### Work item
The answer is a stretch of the material below, returned exactly: the line containing "-0.50 | 0.85 |", the line containing "Question: What does", and all lines between.

### Data
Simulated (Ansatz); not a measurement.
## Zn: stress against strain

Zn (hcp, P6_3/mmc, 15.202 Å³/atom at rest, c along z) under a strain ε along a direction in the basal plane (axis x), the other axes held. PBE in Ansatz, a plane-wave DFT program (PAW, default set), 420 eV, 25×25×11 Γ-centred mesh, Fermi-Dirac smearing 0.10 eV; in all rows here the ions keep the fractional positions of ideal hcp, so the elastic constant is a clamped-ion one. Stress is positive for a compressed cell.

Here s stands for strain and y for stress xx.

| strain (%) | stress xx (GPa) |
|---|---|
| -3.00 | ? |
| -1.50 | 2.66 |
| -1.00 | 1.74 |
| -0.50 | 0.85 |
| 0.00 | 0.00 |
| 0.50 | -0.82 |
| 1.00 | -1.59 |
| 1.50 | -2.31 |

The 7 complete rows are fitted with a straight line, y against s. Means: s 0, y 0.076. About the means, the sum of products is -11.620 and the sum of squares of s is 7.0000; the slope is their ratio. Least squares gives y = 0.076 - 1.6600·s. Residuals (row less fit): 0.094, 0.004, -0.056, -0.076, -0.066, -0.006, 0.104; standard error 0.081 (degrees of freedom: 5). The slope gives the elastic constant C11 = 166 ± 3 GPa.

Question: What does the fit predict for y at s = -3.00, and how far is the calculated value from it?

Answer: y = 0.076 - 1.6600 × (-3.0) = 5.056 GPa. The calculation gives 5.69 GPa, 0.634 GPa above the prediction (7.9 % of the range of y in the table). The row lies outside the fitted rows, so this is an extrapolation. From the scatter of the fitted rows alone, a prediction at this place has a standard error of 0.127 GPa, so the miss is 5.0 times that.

### Worked solution
| -0.50 | 0.85 |
| 0.00 | 0.00 |
| 0.50 | -0.82 |
| 1.00 | -1.59 |
| 1.50 | -2.31 |

The 7 complete rows are fitted with a straight line, y against s. Means: s 0, y 0.076. About the means, the sum of products is -11.620 and the sum of squares of s is 7.0000; the slope is their ratio. Least squares gives y = 0.076 - 1.6600·s. Residuals (row less fit): 0.094, 0.004, -0.056, -0.076, -0.066, -0.006, 0.104; standard error 0.081 (degrees of freedom: 5). The slope gives the elastic constant C11 = 166 ± 3 GPa.

Question: What does the fit predict for y at s = -3.00, and how far is the calculated value from it?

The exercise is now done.